> ASSIGNED TASK
Reproduce each entry exactly as written.

> MATERIAL SUPPLIED
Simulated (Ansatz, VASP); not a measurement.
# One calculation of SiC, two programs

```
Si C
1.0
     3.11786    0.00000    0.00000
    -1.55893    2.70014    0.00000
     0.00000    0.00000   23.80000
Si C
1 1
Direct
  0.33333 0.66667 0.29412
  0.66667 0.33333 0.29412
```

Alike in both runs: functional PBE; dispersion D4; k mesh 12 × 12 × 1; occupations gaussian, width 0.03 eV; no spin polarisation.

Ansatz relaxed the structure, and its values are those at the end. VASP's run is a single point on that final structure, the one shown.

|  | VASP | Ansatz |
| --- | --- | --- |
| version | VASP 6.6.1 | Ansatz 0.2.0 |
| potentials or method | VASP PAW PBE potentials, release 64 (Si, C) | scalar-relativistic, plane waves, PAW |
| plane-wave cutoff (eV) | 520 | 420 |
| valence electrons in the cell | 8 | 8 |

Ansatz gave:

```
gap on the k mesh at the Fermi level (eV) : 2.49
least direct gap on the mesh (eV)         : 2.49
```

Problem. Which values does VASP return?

> EXERCISE ANSWER
Simulated (Ansatz, VASP); not a measurement.
# One calculation of SiC, two programs

```
Si C
1.0
     3.11786    0.00000    0.00000
    -1.55893    2.70014    0.00000
     0.00000    0.00000   23.80000
Si C
1 1
Direct
  0.33333 0.66667 0.29412
  0.66667 0.33333 0.29412
```

Alike in both runs: functional PBE; dispersion D4; k mesh 12 × 12 × 1; occupations gaussian, width 0.03 eV; no spin polarisation.

Ansatz relaxed the structure, and its values are those at the end. VASP's run is a single point on that final structure, the one shown.

|  | VASP | Ansatz |
| --- | --- | --- |
| version | VASP 6.6.1 | Ansatz 0.2.0 |
| potentials or method | VASP PAW PBE potentials, release 64 (Si, C) | scalar-relativistic, plane waves, PAW |
| plane-wave cutoff (eV) | 520 | 420 |
| valence electrons in the cell | 8 | 8 |

Ansatz gave:

```
gap on the k mesh at the Fermi level (eV) : 2.49
least direct gap on the mesh (eV)         : 2.49
```

Problem. Which values does VASP return?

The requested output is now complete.